(Supplied entries Opens)
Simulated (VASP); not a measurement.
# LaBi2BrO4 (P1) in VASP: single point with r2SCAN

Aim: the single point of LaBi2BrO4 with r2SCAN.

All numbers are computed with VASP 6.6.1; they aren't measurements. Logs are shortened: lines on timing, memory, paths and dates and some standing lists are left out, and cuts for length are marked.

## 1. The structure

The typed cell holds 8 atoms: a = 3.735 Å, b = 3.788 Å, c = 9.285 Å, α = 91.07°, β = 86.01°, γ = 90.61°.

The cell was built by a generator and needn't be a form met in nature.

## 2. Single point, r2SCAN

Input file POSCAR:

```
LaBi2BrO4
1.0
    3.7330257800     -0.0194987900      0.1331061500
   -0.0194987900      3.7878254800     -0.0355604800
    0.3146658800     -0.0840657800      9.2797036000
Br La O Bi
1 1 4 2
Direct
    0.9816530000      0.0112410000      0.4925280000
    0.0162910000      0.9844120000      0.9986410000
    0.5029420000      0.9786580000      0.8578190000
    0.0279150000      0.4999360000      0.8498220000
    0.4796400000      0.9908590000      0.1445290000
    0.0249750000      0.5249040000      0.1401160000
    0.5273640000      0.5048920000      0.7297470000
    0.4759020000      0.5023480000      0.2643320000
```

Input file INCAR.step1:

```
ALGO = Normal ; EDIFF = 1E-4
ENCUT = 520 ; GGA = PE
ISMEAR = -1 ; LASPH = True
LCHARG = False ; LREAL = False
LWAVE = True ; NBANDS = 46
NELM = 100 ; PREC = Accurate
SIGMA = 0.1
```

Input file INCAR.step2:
(Supplied entries Closes)

== Work task ==
Exactly as they appear above, transcribe the records in full.

== Task solution ==
Simulated (VASP); not a measurement.
# LaBi2BrO4 (P1) in VASP: single point with r2SCAN

Aim: the single point of LaBi2BrO4 with r2SCAN.

All numbers are computed with VASP 6.6.1; they aren't measurements. Logs are shortened: lines on timing, memory, paths and dates and some standing lists are left out, and cuts for length are marked.

## 1. The structure

The typed cell holds 8 atoms: a = 3.735 Å, b = 3.788 Å, c = 9.285 Å, α = 91.07°, β = 86.01°, γ = 90.61°.

The cell was built by a generator and needn't be a form met in nature.

## 2. Single point, r2SCAN

Input file POSCAR:

```
LaBi2BrO4
1.0
    3.7330257800     -0.0194987900      0.1331061500
   -0.0194987900      3.7878254800     -0.0355604800
    0.3146658800     -0.0840657800      9.2797036000
Br La O Bi
1 1 4 2
Direct
    0.9816530000      0.0112410000      0.4925280000
    0.0162910000      0.9844120000      0.9986410000
    0.5029420000      0.9786580000      0.8578190000
    0.0279150000      0.4999360000      0.8498220000
    0.4796400000      0.9908590000      0.1445290000
    0.0249750000      0.5249040000      0.1401160000
    0.5273640000      0.5048920000      0.7297470000
    0.4759020000      0.5023480000      0.2643320000
```

Input file INCAR.step1:

```
ALGO = Normal ; EDIFF = 1E-4
ENCUT = 520 ; GGA = PE
ISMEAR = -1 ; LASPH = True
LCHARG = False ; LREAL = False
LWAVE = True ; NBANDS = 46
NELM = 100 ; PREC = Accurate
SIGMA = 0.1
```

Input file INCAR.step2:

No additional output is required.